DATA TO EXAMINE –
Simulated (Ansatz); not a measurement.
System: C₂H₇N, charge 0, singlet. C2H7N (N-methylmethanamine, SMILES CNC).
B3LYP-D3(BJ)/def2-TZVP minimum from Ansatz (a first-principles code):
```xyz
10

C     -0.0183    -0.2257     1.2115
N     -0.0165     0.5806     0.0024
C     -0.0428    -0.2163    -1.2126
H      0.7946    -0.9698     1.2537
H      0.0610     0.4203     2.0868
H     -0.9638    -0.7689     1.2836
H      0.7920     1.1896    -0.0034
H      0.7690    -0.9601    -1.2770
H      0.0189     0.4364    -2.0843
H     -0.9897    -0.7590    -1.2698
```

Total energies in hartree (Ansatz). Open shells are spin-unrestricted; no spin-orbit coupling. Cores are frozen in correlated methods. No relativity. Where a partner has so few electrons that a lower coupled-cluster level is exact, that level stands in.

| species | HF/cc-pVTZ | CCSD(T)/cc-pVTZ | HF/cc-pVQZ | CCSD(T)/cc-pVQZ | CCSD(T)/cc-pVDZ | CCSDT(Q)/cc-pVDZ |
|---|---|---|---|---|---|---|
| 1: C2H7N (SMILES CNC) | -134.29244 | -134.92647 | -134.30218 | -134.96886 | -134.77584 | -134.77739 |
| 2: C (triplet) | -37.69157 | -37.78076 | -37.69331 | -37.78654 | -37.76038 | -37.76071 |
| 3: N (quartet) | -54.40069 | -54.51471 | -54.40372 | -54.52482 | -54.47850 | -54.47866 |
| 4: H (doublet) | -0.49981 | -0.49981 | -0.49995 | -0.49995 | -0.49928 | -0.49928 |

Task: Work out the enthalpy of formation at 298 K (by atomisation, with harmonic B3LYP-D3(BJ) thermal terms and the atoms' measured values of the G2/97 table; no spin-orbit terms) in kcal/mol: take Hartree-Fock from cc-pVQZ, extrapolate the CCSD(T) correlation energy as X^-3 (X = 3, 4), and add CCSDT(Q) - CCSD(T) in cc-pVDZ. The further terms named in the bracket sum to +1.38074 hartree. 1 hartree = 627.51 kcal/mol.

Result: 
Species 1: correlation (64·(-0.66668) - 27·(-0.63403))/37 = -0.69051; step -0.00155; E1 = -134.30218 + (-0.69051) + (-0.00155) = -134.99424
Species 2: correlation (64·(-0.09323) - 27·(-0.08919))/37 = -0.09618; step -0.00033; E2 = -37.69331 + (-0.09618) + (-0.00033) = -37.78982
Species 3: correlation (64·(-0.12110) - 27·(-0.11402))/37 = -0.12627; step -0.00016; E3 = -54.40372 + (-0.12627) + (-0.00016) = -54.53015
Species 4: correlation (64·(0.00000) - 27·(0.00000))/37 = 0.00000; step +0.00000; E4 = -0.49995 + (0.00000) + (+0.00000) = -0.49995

BRIEF – Output exactly the leading lines of the data, up to and including the line marked by "-0.49928 | -0.49928 |".

REPLY –
Simulated (Ansatz); not a measurement.
System: C₂H₇N, charge 0, singlet. C2H7N (N-methylmethanamine, SMILES CNC).
B3LYP-D3(BJ)/def2-TZVP minimum from Ansatz (a first-principles code):
```xyz
10

C     -0.0183    -0.2257     1.2115
N     -0.0165     0.5806     0.0024
C     -0.0428    -0.2163    -1.2126
H      0.7946    -0.9698     1.2537
H      0.0610     0.4203     2.0868
H     -0.9638    -0.7689     1.2836
H      0.7920     1.1896    -0.0034
H      0.7690    -0.9601    -1.2770
H      0.0189     0.4364    -2.0843
H     -0.9897    -0.7590    -1.2698
```

Total energies in hartree (Ansatz). Open shells are spin-unrestricted; no spin-orbit coupling. Cores are frozen in correlated methods. No relativity. Where a partner has so few electrons that a lower coupled-cluster level is exact, that level stands in.

| species | HF/cc-pVTZ | CCSD(T)/cc-pVTZ | HF/cc-pVQZ | CCSD(T)/cc-pVQZ | CCSD(T)/cc-pVDZ | CCSDT(Q)/cc-pVDZ |
|---|---|---|---|---|---|---|
| 1: C2H7N (SMILES CNC) | -134.29244 | -134.92647 | -134.30218 | -134.96886 | -134.77584 | -134.77739 |
| 2: C (triplet) | -37.69157 | -37.78076 | -37.69331 | -37.78654 | -37.76038 | -37.76071 |
| 3: N (quartet) | -54.40069 | -54.51471 | -54.40372 | -54.52482 | -54.47850 | -54.47866 |
| 4: H (doublet) | -0.49981 | -0.49981 | -0.49995 | -0.49995 | -0.49928 | -0.49928 |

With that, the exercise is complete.